> [WORK INSTRUCTION]: Everything from the first line of the records below through the line containing "for PbHfO3 (Pm-3m)**" is to be retyped exactly; leave out the rest.

'''

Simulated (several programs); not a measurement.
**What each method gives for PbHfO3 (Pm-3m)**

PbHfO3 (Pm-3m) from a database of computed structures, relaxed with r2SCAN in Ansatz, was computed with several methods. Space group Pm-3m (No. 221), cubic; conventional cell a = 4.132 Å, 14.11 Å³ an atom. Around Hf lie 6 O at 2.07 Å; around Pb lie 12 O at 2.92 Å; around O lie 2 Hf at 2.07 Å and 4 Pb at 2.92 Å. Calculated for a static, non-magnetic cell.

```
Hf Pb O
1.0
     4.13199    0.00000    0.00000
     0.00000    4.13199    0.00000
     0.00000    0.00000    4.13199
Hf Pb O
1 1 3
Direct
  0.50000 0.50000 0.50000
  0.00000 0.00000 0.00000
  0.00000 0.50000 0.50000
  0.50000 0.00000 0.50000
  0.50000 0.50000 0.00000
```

'''

> [YOUR RESPONSE]:
Simulated (several programs); not a measurement.
**What each method gives for PbHfO3 (Pm-3m)**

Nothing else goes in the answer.